**EXERCISE**
Could you return the data below exactly as it appears?

**MATERIAL SUPPLIED**
|---|

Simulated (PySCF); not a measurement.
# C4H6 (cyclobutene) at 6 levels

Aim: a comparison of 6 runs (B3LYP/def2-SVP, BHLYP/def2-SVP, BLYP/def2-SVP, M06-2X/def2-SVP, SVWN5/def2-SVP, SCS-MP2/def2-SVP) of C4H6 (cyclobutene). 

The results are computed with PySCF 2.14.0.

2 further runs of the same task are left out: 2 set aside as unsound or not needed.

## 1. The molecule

|---|

**TASK RESULT**
Simulated (PySCF); not a measurement.
# C4H6 (cyclobutene) at 6 levels

Aim: a comparison of 6 runs (B3LYP/def2-SVP, BHLYP/def2-SVP, BLYP/def2-SVP, M06-2X/def2-SVP, SVWN5/def2-SVP, SCS-MP2/def2-SVP) of C4H6 (cyclobutene). 

The results are computed with PySCF 2.14.0.

2 further runs of the same task are left out: 2 set aside as unsound or not needed.

## 1. The molecule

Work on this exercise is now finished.